## Action item
Output each line of the data word for word, from the first through the line that holds "### Step 1. Set-up", and leave off whatever follows.

*** Entries provided Section Begins ***

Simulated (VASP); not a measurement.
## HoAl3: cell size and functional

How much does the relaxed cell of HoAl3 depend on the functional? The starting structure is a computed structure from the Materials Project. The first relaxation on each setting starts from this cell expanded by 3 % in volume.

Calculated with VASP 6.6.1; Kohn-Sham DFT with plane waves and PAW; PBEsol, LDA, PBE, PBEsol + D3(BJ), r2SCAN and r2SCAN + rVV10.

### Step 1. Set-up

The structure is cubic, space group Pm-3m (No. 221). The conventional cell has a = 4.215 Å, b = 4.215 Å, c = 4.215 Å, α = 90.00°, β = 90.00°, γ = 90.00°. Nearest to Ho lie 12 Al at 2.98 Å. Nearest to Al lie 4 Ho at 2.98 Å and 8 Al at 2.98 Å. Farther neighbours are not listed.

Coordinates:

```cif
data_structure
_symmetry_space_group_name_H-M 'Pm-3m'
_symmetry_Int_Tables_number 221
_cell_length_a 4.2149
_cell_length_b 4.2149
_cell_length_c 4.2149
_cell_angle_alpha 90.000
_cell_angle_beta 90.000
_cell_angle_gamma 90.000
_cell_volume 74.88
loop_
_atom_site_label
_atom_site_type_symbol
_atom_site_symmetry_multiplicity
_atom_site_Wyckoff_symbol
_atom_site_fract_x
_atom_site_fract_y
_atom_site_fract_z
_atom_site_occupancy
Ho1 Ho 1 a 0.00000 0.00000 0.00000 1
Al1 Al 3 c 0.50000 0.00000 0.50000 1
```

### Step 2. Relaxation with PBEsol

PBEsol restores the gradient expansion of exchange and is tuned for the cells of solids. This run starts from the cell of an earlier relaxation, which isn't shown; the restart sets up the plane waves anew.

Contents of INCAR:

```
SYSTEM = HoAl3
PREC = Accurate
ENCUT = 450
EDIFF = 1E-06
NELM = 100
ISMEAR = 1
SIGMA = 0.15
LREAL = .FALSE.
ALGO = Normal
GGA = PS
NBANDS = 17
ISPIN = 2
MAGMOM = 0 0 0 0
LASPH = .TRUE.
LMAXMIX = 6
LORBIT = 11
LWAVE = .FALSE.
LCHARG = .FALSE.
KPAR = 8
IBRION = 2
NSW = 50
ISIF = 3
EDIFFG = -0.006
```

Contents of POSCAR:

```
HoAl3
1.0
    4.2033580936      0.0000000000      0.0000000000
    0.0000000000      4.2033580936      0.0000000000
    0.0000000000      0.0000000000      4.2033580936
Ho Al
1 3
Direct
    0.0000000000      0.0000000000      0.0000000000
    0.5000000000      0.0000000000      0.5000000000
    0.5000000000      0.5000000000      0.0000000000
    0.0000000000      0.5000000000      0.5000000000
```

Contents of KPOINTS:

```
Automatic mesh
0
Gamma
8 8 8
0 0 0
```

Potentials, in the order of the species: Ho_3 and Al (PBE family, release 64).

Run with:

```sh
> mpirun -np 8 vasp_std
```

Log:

*** Entries provided Section Ends ***

## Answer section
Simulated (VASP); not a measurement.
## HoAl3: cell size and functional

How much does the relaxed cell of HoAl3 depend on the functional? The starting structure is a computed structure from the Materials Project. The first relaxation on each setting starts from this cell expanded by 3 % in volume.

Calculated with VASP 6.6.1; Kohn-Sham DFT with plane waves and PAW; PBEsol, LDA, PBE, PBEsol + D3(BJ), r2SCAN and r2SCAN + rVV10.

### Step 1. Set-up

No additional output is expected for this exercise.